▶ **DATASET EXCERPTS**:
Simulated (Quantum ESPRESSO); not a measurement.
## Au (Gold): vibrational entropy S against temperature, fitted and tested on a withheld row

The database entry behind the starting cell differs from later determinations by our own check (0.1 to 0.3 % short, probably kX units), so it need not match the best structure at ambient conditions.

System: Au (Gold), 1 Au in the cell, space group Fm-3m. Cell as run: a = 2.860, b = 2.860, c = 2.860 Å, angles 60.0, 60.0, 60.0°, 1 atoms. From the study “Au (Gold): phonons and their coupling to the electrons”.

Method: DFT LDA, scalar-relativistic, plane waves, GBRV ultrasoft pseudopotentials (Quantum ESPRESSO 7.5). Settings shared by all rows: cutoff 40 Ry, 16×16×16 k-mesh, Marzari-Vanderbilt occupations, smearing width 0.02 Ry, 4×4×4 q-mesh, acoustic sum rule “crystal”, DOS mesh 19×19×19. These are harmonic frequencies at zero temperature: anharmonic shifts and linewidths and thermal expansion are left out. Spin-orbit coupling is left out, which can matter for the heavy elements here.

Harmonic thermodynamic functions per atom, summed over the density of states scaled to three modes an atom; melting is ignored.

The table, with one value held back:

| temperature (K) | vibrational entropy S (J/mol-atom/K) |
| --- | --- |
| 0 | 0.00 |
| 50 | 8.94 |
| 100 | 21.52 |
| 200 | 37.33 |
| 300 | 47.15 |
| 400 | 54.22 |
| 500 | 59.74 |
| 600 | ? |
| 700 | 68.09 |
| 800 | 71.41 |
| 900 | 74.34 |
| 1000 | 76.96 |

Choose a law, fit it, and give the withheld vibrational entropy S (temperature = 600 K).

▶ **WORK INSTRUCTION**:
Please give back the records exactly as written, beginning at the first line and including the line that holds "1000 | 76.96 |" as the last.

▶ **REPLY**:
Simulated (Quantum ESPRESSO); not a measurement.
## Au (Gold): vibrational entropy S against temperature, fitted and tested on a withheld row

The database entry behind the starting cell differs from later determinations by our own check (0.1 to 0.3 % short, probably kX units), so it need not match the best structure at ambient conditions.

System: Au (Gold), 1 Au in the cell, space group Fm-3m. Cell as run: a = 2.860, b = 2.860, c = 2.860 Å, angles 60.0, 60.0, 60.0°, 1 atoms. From the study “Au (Gold): phonons and their coupling to the electrons”.

Method: DFT LDA, scalar-relativistic, plane waves, GBRV ultrasoft pseudopotentials (Quantum ESPRESSO 7.5). Settings shared by all rows: cutoff 40 Ry, 16×16×16 k-mesh, Marzari-Vanderbilt occupations, smearing width 0.02 Ry, 4×4×4 q-mesh, acoustic sum rule “crystal”, DOS mesh 19×19×19. These are harmonic frequencies at zero temperature: anharmonic shifts and linewidths and thermal expansion are left out. Spin-orbit coupling is left out, which can matter for the heavy elements here.

Harmonic thermodynamic functions per atom, summed over the density of states scaled to three modes an atom; melting is ignored.

The table, with one value held back:

| temperature (K) | vibrational entropy S (J/mol-atom/K) |
| --- | --- |
| 0 | 0.00 |
| 50 | 8.94 |
| 100 | 21.52 |
| 200 | 37.33 |
| 300 | 47.15 |
| 400 | 54.22 |
| 500 | 59.74 |
| 600 | ? |
| 700 | 68.09 |
| 800 | 71.41 |
| 900 | 74.34 |
| 1000 | 76.96 |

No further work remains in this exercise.